## Dataset content
_ _ _ _ _

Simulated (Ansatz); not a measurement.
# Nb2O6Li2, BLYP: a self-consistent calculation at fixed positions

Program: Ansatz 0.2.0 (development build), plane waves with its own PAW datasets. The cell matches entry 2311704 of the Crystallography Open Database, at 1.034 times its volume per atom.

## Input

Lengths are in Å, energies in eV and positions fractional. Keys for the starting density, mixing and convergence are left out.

_ _ _ _ _

## Work item
Write all the data out again, word for word.

## Exercise response
Simulated (Ansatz); not a measurement.
# Nb2O6Li2, BLYP: a self-consistent calculation at fixed positions

Program: Ansatz 0.2.0 (development build), plane waves with its own PAW datasets. The cell matches entry 2311704 of the Crystallography Open Database, at 1.034 times its volume per atom.

## Input

Lengths are in Å, energies in eV and positions fractional. Keys for the starting density, mixing and convergence are left out.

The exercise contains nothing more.